■ ■ ■

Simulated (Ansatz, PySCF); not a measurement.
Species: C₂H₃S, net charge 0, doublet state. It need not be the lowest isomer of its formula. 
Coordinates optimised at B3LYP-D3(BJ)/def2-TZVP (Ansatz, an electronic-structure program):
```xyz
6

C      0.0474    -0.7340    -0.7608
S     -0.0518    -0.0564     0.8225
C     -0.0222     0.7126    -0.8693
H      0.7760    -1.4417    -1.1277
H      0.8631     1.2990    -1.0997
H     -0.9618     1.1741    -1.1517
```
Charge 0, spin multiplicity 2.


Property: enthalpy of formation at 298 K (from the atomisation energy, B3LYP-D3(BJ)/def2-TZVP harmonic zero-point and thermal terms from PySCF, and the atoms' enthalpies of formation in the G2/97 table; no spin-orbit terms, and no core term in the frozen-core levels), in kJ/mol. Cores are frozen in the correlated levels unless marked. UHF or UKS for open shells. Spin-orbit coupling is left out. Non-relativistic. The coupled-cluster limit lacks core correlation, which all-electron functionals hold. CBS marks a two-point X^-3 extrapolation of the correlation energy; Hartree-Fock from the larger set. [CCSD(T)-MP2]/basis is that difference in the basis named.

■ ■ ■

The response must consist of the lines above, from the first one through the line containing "Charge 0, spin multiplicity 2.", reproduced exactly.

▶ **RESPONSE**:
Simulated (Ansatz, PySCF); not a measurement.
Species: C₂H₃S, net charge 0, doublet state. It need not be the lowest isomer of its formula. 
Coordinates optimised at B3LYP-D3(BJ)/def2-TZVP (Ansatz, an electronic-structure program):
```xyz
6

C      0.0474    -0.7340    -0.7608
S     -0.0518    -0.0564     0.8225
C     -0.0222     0.7126    -0.8693
H      0.7760    -1.4417    -1.1277
H      0.8631     1.2990    -1.0997
H     -0.9618     1.1741    -1.1517
```
Charge 0, spin multiplicity 2.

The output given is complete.